─── GIVEN DATA ───

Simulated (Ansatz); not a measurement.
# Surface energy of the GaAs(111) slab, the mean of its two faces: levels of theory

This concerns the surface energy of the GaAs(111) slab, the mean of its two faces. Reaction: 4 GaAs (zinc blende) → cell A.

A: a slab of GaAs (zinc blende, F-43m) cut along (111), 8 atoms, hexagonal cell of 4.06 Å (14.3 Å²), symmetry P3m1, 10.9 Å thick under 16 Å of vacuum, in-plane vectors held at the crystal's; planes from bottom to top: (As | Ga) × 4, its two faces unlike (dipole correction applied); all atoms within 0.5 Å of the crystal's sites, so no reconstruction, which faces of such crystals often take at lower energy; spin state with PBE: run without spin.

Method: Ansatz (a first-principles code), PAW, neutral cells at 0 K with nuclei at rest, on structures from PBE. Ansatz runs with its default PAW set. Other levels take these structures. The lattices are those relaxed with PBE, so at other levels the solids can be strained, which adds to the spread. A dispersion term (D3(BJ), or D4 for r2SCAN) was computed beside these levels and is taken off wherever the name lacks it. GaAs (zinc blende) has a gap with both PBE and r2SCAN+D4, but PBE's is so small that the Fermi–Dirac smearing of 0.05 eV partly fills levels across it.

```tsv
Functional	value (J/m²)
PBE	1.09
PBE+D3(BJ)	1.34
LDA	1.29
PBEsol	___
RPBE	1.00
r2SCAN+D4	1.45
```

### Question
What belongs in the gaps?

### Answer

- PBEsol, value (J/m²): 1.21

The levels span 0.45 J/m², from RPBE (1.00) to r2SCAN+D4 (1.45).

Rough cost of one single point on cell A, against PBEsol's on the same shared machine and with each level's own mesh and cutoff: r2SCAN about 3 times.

───

> WORK REQUEST: Among the entries above, locate the lines containing "### Question" and "The levels span", and transcribe exactly those two lines and all lines between.

> ANSWER BOX:
### Question
What belongs in the gaps?

### Answer

- PBEsol, value (J/m²): 1.21

The levels span 0.45 J/m², from RPBE (1.00) to r2SCAN+D4 (1.45).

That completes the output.